→ DATA SUPPLIED:
----------------
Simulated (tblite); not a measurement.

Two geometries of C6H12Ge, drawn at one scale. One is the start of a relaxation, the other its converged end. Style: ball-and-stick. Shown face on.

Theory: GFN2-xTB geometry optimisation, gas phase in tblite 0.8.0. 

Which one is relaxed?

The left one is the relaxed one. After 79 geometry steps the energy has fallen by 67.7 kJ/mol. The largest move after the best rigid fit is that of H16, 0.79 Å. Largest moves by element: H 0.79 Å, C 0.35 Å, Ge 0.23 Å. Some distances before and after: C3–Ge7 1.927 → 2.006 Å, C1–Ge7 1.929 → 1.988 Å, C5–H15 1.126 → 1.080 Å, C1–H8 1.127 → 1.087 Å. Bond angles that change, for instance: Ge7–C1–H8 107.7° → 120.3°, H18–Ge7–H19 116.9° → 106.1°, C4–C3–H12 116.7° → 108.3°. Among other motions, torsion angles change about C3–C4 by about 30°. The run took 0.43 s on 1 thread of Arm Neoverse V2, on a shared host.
----------------

Wherever the line holding "Two geometries of" falls in the entries above, copy exactly from it through the line holding "Which one is relaxed?", inclusive, and add nothing.

→ YOUR RESPONSE:
Two geometries of C6H12Ge, drawn at one scale. One is the start of a relaxation, the other its converged end. Style: ball-and-stick. Shown face on.

Theory: GFN2-xTB geometry optimisation, gas phase in tblite 0.8.0. 

Which one is relaxed?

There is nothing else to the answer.